_ _ _

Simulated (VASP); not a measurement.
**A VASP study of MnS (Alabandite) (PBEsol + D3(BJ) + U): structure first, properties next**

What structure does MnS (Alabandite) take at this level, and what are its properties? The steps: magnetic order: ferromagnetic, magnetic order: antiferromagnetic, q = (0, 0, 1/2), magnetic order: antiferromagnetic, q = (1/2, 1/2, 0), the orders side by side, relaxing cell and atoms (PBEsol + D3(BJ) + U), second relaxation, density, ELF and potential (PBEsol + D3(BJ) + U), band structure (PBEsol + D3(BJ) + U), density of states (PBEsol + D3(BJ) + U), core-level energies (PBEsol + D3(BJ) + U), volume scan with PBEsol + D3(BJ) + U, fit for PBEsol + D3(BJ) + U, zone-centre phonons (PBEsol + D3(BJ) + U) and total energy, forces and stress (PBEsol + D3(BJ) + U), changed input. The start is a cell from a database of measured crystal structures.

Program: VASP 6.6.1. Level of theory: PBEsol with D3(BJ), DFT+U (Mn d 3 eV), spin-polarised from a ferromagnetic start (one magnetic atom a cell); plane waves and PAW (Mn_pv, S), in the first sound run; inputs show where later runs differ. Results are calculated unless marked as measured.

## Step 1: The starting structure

_ _ _

→ Work request: Transcribe the records in full, word for word.

→ Task response:
Simulated (VASP); not a measurement.
**A VASP study of MnS (Alabandite) (PBEsol + D3(BJ) + U): structure first, properties next**

What structure does MnS (Alabandite) take at this level, and what are its properties? The steps: magnetic order: ferromagnetic, magnetic order: antiferromagnetic, q = (0, 0, 1/2), magnetic order: antiferromagnetic, q = (1/2, 1/2, 0), the orders side by side, relaxing cell and atoms (PBEsol + D3(BJ) + U), second relaxation, density, ELF and potential (PBEsol + D3(BJ) + U), band structure (PBEsol + D3(BJ) + U), density of states (PBEsol + D3(BJ) + U), core-level energies (PBEsol + D3(BJ) + U), volume scan with PBEsol + D3(BJ) + U, fit for PBEsol + D3(BJ) + U, zone-centre phonons (PBEsol + D3(BJ) + U) and total energy, forces and stress (PBEsol + D3(BJ) + U), changed input. The start is a cell from a database of measured crystal structures.

Program: VASP 6.6.1. Level of theory: PBEsol with D3(BJ), DFT+U (Mn d 3 eV), spin-polarised from a ferromagnetic start (one magnetic atom a cell); plane waves and PAW (Mn_pv, S), in the first sound run; inputs show where later runs differ. Results are calculated unless marked as measured.

## Step 1: The starting structure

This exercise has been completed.